◆ WORK TASK: Below are entries. Copy exactly the lines running from the line that holds "Case: one N removed, atoms relaxed." to the line that holds "Theory: DFT PBE, scalar-relativistic, plane", with both ends included.

————
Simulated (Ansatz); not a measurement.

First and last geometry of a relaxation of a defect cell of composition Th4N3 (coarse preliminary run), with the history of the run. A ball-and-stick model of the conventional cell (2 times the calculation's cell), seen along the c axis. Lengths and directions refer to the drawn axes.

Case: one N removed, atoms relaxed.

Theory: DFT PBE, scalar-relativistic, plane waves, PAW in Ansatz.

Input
————

◆ YOUR RESPONSE:
Case: one N removed, atoms relaxed.

Theory: DFT PBE, scalar-relativistic, plane waves, PAW in Ansatz.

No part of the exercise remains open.